Return every line of the listing below, unchanged, from its first line to the line holding "the first run**", that line included.

◆ ◆ ◆
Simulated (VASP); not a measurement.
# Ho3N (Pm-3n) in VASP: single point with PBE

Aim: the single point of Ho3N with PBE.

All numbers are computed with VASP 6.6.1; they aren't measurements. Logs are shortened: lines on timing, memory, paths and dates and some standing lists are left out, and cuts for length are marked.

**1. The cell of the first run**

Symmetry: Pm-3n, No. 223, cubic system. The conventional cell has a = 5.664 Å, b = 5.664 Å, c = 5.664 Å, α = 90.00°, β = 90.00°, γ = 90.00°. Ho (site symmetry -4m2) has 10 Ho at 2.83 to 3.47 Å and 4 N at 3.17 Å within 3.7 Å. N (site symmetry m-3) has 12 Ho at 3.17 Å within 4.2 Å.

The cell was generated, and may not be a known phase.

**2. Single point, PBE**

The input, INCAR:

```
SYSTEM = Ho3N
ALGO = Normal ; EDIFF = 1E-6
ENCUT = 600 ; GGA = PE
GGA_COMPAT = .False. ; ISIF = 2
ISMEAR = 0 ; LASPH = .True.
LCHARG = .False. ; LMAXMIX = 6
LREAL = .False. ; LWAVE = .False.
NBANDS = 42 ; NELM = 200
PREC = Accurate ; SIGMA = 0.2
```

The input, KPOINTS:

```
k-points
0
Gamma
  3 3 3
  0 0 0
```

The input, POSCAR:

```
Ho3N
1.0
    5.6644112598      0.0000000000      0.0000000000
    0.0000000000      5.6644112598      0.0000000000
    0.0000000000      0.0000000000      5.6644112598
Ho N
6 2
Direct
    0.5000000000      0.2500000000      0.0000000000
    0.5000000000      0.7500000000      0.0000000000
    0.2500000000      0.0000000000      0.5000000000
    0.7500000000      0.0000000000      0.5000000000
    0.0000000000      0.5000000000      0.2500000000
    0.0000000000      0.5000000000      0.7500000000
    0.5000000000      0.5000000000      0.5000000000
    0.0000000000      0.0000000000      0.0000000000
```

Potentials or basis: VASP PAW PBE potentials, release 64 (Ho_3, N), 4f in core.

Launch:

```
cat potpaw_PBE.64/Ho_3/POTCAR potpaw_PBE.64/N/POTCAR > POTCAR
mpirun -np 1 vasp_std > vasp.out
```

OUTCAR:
◆ ◆ ◆

## Written reply
Simulated (VASP); not a measurement.
# Ho3N (Pm-3n) in VASP: single point with PBE

Aim: the single point of Ho3N with PBE.

All numbers are computed with VASP 6.6.1; they aren't measurements. Logs are shortened: lines on timing, memory, paths and dates and some standing lists are left out, and cuts for length are marked.

**1. The cell of the first run**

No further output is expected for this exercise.